_ _ _ _
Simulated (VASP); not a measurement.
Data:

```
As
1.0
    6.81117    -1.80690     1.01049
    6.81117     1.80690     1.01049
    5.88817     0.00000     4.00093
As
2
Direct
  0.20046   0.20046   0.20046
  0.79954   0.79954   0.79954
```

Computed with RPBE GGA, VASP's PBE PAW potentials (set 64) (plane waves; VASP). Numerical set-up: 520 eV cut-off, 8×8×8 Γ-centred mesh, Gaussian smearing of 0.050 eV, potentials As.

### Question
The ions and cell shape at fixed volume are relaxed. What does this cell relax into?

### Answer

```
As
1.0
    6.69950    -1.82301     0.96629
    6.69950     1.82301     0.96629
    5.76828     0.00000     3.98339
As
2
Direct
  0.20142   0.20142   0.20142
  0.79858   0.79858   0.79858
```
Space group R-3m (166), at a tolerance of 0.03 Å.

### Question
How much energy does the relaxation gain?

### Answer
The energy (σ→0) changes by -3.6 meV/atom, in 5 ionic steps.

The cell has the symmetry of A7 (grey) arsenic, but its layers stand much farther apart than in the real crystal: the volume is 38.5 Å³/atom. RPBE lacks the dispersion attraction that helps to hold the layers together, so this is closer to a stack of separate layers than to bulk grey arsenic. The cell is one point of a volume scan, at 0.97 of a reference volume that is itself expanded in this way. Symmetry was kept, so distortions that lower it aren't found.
_ _ _ _

Exercise: What you return should be the lines from the beginning of the records through the one that contains "The energy (σ→0)", repeated exactly and with no additions.

Exercise answer:
Simulated (VASP); not a measurement.
Data:

```
As
1.0
    6.81117    -1.80690     1.01049
    6.81117     1.80690     1.01049
    5.88817     0.00000     4.00093
As
2
Direct
  0.20046   0.20046   0.20046
  0.79954   0.79954   0.79954
```

Computed with RPBE GGA, VASP's PBE PAW potentials (set 64) (plane waves; VASP). Numerical set-up: 520 eV cut-off, 8×8×8 Γ-centred mesh, Gaussian smearing of 0.050 eV, potentials As.

### Question
The ions and cell shape at fixed volume are relaxed. What does this cell relax into?

### Answer

```
As
1.0
    6.69950    -1.82301     0.96629
    6.69950     1.82301     0.96629
    5.76828     0.00000     3.98339
As
2
Direct
  0.20142   0.20142   0.20142
  0.79858   0.79858   0.79858
```
Space group R-3m (166), at a tolerance of 0.03 Å.

### Question
How much energy does the relaxation gain?

### Answer
The energy (σ→0) changes by -3.6 meV/atom, in 5 ionic steps.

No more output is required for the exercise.